### [Available data]
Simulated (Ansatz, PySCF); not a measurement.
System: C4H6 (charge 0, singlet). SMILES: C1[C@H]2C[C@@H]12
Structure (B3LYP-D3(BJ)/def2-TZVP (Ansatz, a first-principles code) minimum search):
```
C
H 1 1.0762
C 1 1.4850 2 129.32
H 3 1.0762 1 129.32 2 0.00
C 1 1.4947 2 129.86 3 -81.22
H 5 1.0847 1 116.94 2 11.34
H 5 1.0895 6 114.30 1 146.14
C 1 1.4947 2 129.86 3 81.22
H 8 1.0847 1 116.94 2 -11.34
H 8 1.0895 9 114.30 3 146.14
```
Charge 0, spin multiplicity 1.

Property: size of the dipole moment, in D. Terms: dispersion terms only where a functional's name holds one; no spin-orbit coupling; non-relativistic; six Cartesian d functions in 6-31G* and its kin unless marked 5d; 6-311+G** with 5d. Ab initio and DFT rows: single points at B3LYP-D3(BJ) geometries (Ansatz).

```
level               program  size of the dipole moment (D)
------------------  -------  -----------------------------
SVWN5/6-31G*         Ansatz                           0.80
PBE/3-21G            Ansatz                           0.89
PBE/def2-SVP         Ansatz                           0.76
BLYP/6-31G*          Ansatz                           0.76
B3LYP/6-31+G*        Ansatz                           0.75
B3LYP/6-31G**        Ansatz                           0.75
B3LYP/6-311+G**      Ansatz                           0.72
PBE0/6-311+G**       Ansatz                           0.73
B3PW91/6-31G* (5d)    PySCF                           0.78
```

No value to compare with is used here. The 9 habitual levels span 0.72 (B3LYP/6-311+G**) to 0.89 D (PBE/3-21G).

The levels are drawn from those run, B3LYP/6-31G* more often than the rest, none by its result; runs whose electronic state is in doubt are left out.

### [Required action]
Taking the line with "System: C4H6 (charge" as the first and the line with "Charge 0, spin multiplicity 1." as the last, retype that stretch of the data above exactly, with no other lines.

### [Problem solution]
System: C4H6 (charge 0, singlet). SMILES: C1[C@H]2C[C@@H]12
Structure (B3LYP-D3(BJ)/def2-TZVP (Ansatz, a first-principles code) minimum search):
```
C
H 1 1.0762
C 1 1.4850 2 129.32
H 3 1.0762 1 129.32 2 0.00
C 1 1.4947 2 129.86 3 -81.22
H 5 1.0847 1 116.94 2 11.34
H 5 1.0895 6 114.30 1 146.14
C 1 1.4947 2 129.86 3 81.22
H 8 1.0847 1 116.94 2 -11.34
H 8 1.0895 9 114.30 3 146.14
```
Charge 0, spin multiplicity 1.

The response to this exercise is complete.